▸ Raw data:
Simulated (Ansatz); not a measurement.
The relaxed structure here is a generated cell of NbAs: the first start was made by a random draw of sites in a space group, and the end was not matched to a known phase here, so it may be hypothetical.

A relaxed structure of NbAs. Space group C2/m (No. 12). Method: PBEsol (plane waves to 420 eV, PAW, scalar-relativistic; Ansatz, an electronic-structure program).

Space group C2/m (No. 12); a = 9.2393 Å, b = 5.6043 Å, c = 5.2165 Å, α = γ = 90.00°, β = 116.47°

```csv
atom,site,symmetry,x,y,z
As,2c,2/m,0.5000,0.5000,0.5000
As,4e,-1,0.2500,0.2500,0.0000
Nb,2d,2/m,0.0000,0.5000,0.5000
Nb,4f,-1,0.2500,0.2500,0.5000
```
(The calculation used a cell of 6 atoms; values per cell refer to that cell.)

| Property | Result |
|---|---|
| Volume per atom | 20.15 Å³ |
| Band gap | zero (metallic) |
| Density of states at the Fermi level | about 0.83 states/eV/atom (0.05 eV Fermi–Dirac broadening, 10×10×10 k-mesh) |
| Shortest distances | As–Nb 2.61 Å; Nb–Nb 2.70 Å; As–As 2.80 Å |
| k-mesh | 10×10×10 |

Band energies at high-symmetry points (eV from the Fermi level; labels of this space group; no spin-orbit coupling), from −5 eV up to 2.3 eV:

▸ Requirement:
Everything from the first line above through the line that contains "k-mesh | 10×10×10 |" should be duplicated exactly, please, and nothing beyond it.

▸ Task response:
Simulated (Ansatz); not a measurement.
The relaxed structure here is a generated cell of NbAs: the first start was made by a random draw of sites in a space group, and the end was not matched to a known phase here, so it may be hypothetical.

A relaxed structure of NbAs. Space group C2/m (No. 12). Method: PBEsol (plane waves to 420 eV, PAW, scalar-relativistic; Ansatz, an electronic-structure program).

Space group C2/m (No. 12); a = 9.2393 Å, b = 5.6043 Å, c = 5.2165 Å, α = γ = 90.00°, β = 116.47°

```csv
atom,site,symmetry,x,y,z
As,2c,2/m,0.5000,0.5000,0.5000
As,4e,-1,0.2500,0.2500,0.0000
Nb,2d,2/m,0.0000,0.5000,0.5000
Nb,4f,-1,0.2500,0.2500,0.5000
```
(The calculation used a cell of 6 atoms; values per cell refer to that cell.)

| Property | Result |
|---|---|
| Volume per atom | 20.15 Å³ |
| Band gap | zero (metallic) |
| Density of states at the Fermi level | about 0.83 states/eV/atom (0.05 eV Fermi–Dirac broadening, 10×10×10 k-mesh) |
| Shortest distances | As–Nb 2.61 Å; Nb–Nb 2.70 Å; As–As 2.80 Å |
| k-mesh | 10×10×10 |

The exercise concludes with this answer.